**Work task:** Each line of the listing is to be copied exactly.

Segment Start: Provided records
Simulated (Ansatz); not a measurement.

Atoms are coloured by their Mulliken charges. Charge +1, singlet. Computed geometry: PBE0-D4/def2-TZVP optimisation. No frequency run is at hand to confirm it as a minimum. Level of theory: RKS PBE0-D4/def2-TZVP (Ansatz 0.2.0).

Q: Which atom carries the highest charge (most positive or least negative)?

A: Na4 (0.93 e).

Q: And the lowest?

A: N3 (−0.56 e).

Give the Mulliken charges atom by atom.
Segment End: Provided records

**Answer area:**
Simulated (Ansatz); not a measurement.

Atoms are coloured by their Mulliken charges. Charge +1, singlet. Computed geometry: PBE0-D4/def2-TZVP optimisation. No frequency run is at hand to confirm it as a minimum. Level of theory: RKS PBE0-D4/def2-TZVP (Ansatz 0.2.0).

Q: Which atom carries the highest charge (most positive or least negative)?

A: Na4 (0.93 e).

Q: And the lowest?

A: N3 (−0.56 e).

Give the Mulliken charges atom by atom.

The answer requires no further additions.